● **Given information**
────────────────────

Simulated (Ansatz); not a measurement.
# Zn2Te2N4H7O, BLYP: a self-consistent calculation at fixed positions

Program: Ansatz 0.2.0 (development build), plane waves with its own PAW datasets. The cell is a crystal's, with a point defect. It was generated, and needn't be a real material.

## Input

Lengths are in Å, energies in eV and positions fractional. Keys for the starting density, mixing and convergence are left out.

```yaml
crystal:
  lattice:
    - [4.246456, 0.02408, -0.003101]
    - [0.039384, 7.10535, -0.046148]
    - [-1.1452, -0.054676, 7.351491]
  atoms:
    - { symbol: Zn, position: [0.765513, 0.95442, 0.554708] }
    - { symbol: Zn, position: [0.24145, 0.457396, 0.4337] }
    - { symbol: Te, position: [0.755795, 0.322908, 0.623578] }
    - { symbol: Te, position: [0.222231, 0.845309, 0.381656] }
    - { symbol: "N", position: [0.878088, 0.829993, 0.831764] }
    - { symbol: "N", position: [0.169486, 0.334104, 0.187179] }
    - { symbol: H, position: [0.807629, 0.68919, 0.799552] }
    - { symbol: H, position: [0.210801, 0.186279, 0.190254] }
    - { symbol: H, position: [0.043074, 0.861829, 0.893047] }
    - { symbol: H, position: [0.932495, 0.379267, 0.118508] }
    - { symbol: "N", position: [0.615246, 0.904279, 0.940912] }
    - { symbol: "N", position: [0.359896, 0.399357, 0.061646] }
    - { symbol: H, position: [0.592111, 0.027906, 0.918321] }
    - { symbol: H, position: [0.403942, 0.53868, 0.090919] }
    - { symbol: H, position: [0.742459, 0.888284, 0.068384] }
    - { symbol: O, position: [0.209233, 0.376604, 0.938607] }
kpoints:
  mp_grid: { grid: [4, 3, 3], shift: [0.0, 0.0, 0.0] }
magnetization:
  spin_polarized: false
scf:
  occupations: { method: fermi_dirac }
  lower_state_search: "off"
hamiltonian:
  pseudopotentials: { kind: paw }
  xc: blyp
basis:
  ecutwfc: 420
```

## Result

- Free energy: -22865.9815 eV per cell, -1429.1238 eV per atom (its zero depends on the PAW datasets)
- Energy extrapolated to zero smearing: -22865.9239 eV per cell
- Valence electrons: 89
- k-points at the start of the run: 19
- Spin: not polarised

────────────────────

● **Brief**
Reproduce verbatim only this range: the first line of the material through the line that contains "- k-points at the start of the run: 19", inclusive.

● **Your solution**
Simulated (Ansatz); not a measurement.
# Zn2Te2N4H7O, BLYP: a self-consistent calculation at fixed positions

Program: Ansatz 0.2.0 (development build), plane waves with its own PAW datasets. The cell is a crystal's, with a point defect. It was generated, and needn't be a real material.

## Input

Lengths are in Å, energies in eV and positions fractional. Keys for the starting density, mixing and convergence are left out.

```yaml
crystal:
  lattice:
    - [4.246456, 0.02408, -0.003101]
    - [0.039384, 7.10535, -0.046148]
    - [-1.1452, -0.054676, 7.351491]
  atoms:
    - { symbol: Zn, position: [0.765513, 0.95442, 0.554708] }
    - { symbol: Zn, position: [0.24145, 0.457396, 0.4337] }
    - { symbol: Te, position: [0.755795, 0.322908, 0.623578] }
    - { symbol: Te, position: [0.222231, 0.845309, 0.381656] }
    - { symbol: "N", position: [0.878088, 0.829993, 0.831764] }
    - { symbol: "N", position: [0.169486, 0.334104, 0.187179] }
    - { symbol: H, position: [0.807629, 0.68919, 0.799552] }
    - { symbol: H, position: [0.210801, 0.186279, 0.190254] }
    - { symbol: H, position: [0.043074, 0.861829, 0.893047] }
    - { symbol: H, position: [0.932495, 0.379267, 0.118508] }
    - { symbol: "N", position: [0.615246, 0.904279, 0.940912] }
    - { symbol: "N", position: [0.359896, 0.399357, 0.061646] }
    - { symbol: H, position: [0.592111, 0.027906, 0.918321] }
    - { symbol: H, position: [0.403942, 0.53868, 0.090919] }
    - { symbol: H, position: [0.742459, 0.888284, 0.068384] }
    - { symbol: O, position: [0.209233, 0.376604, 0.938607] }
kpoints:
  mp_grid: { grid: [4, 3, 3], shift: [0.0, 0.0, 0.0] }
magnetization:
  spin_polarized: false
scf:
  occupations: { method: fermi_dirac }
  lower_state_search: "off"
hamiltonian:
  pseudopotentials: { kind: paw }
  xc: blyp
basis:
  ecutwfc: 420
```

## Result

- Free energy: -22865.9815 eV per cell, -1429.1238 eV per atom (its zero depends on the PAW datasets)
- Energy extrapolated to zero smearing: -22865.9239 eV per cell
- Valence electrons: 89
- k-points at the start of the run: 19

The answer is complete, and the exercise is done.